---------- Entries supplied ----------

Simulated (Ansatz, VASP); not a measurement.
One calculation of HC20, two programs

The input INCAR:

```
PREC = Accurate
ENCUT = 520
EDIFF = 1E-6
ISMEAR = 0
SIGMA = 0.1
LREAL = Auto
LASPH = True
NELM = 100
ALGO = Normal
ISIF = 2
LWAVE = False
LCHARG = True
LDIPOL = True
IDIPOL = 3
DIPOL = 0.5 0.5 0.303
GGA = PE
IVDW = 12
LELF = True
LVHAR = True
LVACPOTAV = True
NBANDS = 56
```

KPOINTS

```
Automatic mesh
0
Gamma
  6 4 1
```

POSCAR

----------

● **Assignment**:
All of the material above needs to be copied exactly.

● **Task output**:
Simulated (Ansatz, VASP); not a measurement.
One calculation of HC20, two programs

The input INCAR:

```
PREC = Accurate
ENCUT = 520
EDIFF = 1E-6
ISMEAR = 0
SIGMA = 0.1
LREAL = Auto
LASPH = True
NELM = 100
ALGO = Normal
ISIF = 2
LWAVE = False
LCHARG = True
LDIPOL = True
IDIPOL = 3
DIPOL = 0.5 0.5 0.303
GGA = PE
IVDW = 12
LELF = True
LVHAR = True
LVACPOTAV = True
NBANDS = 56
```

KPOINTS

```
Automatic mesh
0
Gamma
  6 4 1
```

POSCAR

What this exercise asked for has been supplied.